**WORK ITEM:** Start at the first line of the listing below. Write out each line exactly, stopping after the one that contains "shells in valence.".

**RECORDED INFORMATION:**
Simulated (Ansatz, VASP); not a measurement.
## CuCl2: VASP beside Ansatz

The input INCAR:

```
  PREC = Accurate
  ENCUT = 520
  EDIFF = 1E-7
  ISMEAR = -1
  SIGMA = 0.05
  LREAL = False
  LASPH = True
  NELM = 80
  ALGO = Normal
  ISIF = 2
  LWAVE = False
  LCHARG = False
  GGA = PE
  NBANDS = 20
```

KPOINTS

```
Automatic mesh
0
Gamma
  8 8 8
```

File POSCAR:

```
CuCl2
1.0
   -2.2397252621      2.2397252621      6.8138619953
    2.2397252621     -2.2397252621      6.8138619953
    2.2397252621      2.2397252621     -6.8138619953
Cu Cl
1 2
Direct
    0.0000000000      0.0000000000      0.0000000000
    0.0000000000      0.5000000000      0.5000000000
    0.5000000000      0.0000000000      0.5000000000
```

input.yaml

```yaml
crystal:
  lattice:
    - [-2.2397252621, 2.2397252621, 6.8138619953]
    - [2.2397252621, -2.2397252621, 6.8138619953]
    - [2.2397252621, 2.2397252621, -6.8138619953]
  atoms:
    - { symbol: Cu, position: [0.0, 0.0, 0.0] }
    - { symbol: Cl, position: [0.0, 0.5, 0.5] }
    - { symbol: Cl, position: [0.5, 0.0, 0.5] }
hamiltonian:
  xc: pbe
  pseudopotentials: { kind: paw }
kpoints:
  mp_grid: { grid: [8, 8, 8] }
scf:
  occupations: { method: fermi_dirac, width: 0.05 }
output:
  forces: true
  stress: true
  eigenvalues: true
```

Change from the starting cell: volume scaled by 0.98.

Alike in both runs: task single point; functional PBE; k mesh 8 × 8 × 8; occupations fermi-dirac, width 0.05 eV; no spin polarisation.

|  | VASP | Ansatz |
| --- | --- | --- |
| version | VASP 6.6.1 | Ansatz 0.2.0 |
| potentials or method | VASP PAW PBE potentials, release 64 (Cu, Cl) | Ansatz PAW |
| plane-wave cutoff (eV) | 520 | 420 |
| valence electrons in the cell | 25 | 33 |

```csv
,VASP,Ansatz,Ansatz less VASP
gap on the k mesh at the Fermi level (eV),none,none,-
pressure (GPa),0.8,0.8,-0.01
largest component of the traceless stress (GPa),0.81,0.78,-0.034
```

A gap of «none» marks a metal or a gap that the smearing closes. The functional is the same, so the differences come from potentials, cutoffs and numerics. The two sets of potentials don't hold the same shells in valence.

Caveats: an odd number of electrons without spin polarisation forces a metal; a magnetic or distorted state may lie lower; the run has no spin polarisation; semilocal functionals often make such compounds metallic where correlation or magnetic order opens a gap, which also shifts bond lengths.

**REPLY:**
Simulated (Ansatz, VASP); not a measurement.
## CuCl2: VASP beside Ansatz

The input INCAR:

```
  PREC = Accurate
  ENCUT = 520
  EDIFF = 1E-7
  ISMEAR = -1
  SIGMA = 0.05
  LREAL = False
  LASPH = True
  NELM = 80
  ALGO = Normal
  ISIF = 2
  LWAVE = False
  LCHARG = False
  GGA = PE
  NBANDS = 20
```

KPOINTS

```
Automatic mesh
0
Gamma
  8 8 8
```

File POSCAR:

```
CuCl2
1.0
   -2.2397252621      2.2397252621      6.8138619953
    2.2397252621     -2.2397252621      6.8138619953
    2.2397252621      2.2397252621     -6.8138619953
Cu Cl
1 2
Direct
    0.0000000000      0.0000000000      0.0000000000
    0.0000000000      0.5000000000      0.5000000000
    0.5000000000      0.0000000000      0.5000000000
```

input.yaml

```yaml
crystal:
  lattice:
    - [-2.2397252621, 2.2397252621, 6.8138619953]
    - [2.2397252621, -2.2397252621, 6.8138619953]
    - [2.2397252621, 2.2397252621, -6.8138619953]
  atoms:
    - { symbol: Cu, position: [0.0, 0.0, 0.0] }
    - { symbol: Cl, position: [0.0, 0.5, 0.5] }
    - { symbol: Cl, position: [0.5, 0.0, 0.5] }
hamiltonian:
  xc: pbe
  pseudopotentials: { kind: paw }
kpoints:
  mp_grid: { grid: [8, 8, 8] }
scf:
  occupations: { method: fermi_dirac, width: 0.05 }
output:
  forces: true
  stress: true
  eigenvalues: true
```

Change from the starting cell: volume scaled by 0.98.

Alike in both runs: task single point; functional PBE; k mesh 8 × 8 × 8; occupations fermi-dirac, width 0.05 eV; no spin polarisation.

|  | VASP | Ansatz |
| --- | --- | --- |
| version | VASP 6.6.1 | Ansatz 0.2.0 |
| potentials or method | VASP PAW PBE potentials, release 64 (Cu, Cl) | Ansatz PAW |
| plane-wave cutoff (eV) | 520 | 420 |
| valence electrons in the cell | 25 | 33 |

```csv
,VASP,Ansatz,Ansatz less VASP
gap on the k mesh at the Fermi level (eV),none,none,-
pressure (GPa),0.8,0.8,-0.01
largest component of the traceless stress (GPa),0.81,0.78,-0.034
```

A gap of «none» marks a metal or a gap that the smearing closes. The functional is the same, so the differences come from potentials, cutoffs and numerics. The two sets of potentials don't hold the same shells in valence.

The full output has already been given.